LISTED RECORDS -
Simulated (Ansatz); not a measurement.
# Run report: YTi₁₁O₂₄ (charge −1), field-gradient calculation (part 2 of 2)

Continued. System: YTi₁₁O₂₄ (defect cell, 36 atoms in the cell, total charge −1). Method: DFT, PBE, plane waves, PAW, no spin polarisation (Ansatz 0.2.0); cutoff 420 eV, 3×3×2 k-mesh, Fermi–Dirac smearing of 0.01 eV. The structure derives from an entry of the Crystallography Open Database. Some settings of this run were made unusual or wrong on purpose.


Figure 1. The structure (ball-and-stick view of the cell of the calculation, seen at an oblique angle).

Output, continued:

WORK ORDER - In the listing above, find the line holding "# Run report: YTi₁₁O₂₄" and the line holding "Figure 1. The", then output those two lines and every line between them exactly.

EXERCISE OUTPUT -
# Run report: YTi₁₁O₂₄ (charge −1), field-gradient calculation (part 2 of 2)

Continued. System: YTi₁₁O₂₄ (defect cell, 36 atoms in the cell, total charge −1). Method: DFT, PBE, plane waves, PAW, no spin polarisation (Ansatz 0.2.0); cutoff 420 eV, 3×3×2 k-mesh, Fermi–Dirac smearing of 0.01 eV. The structure derives from an entry of the Crystallography Open Database. Some settings of this run were made unusual or wrong on purpose.


Figure 1. The structure (ball-and-stick view of the cell of the calculation, seen at an oblique angle).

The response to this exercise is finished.